■ Work task ■
Start at the line in the entries below that contains "Level of this", stop at the line that contains "Numbers of over", and output exactly the lines in that span, both ends included.

Study material below:

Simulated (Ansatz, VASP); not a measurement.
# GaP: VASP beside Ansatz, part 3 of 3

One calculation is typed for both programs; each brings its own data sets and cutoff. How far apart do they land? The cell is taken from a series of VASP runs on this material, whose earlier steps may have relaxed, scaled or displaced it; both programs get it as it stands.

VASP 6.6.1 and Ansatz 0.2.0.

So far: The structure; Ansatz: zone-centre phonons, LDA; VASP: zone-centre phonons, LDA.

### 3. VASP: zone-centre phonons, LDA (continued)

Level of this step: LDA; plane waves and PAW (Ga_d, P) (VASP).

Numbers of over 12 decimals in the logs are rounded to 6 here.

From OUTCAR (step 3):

End of Study material.

■ Answer space ■
Level of this step: LDA; plane waves and PAW (Ga_d, P) (VASP).

Numbers of over 12 decimals in the logs are rounded to 6 here.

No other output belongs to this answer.